• Task item: Your job is to write out each record exactly, leaving none out.

• Data extracts:
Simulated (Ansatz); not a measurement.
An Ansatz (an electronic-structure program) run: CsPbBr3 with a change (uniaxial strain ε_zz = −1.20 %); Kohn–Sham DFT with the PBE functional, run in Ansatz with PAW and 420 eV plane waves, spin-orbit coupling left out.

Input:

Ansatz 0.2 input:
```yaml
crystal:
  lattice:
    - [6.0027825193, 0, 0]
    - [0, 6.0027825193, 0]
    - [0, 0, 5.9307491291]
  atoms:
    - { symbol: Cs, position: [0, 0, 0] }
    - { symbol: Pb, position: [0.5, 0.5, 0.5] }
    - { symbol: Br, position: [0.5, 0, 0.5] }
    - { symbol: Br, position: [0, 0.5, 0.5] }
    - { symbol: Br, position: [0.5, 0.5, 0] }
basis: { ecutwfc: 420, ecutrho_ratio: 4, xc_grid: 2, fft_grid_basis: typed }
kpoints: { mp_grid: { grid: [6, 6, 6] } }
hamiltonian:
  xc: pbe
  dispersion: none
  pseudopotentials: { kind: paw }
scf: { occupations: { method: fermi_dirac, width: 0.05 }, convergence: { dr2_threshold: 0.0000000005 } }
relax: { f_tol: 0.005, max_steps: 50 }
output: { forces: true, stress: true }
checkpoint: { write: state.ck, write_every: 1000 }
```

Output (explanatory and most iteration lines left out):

• Result:
Simulated (Ansatz); not a measurement.
An Ansatz (an electronic-structure program) run: CsPbBr3 with a change (uniaxial strain ε_zz = −1.20 %); Kohn–Sham DFT with the PBE functional, run in Ansatz with PAW and 420 eV plane waves, spin-orbit coupling left out.

Input:

Ansatz 0.2 input:
```yaml
crystal:
  lattice:
    - [6.0027825193, 0, 0]
    - [0, 6.0027825193, 0]
    - [0, 0, 5.9307491291]
  atoms:
    - { symbol: Cs, position: [0, 0, 0] }
    - { symbol: Pb, position: [0.5, 0.5, 0.5] }
    - { symbol: Br, position: [0.5, 0, 0.5] }
    - { symbol: Br, position: [0, 0.5, 0.5] }
    - { symbol: Br, position: [0.5, 0.5, 0] }
basis: { ecutwfc: 420, ecutrho_ratio: 4, xc_grid: 2, fft_grid_basis: typed }
kpoints: { mp_grid: { grid: [6, 6, 6] } }
hamiltonian:
  xc: pbe
  dispersion: none
  pseudopotentials: { kind: paw }
scf: { occupations: { method: fermi_dirac, width: 0.05 }, convergence: { dr2_threshold: 0.0000000005 } }
relax: { f_tol: 0.005, max_steps: 50 }
output: { forces: true, stress: true }
checkpoint: { write: state.ck, write_every: 1000 }
```

Output (explanatory and most iteration lines left out):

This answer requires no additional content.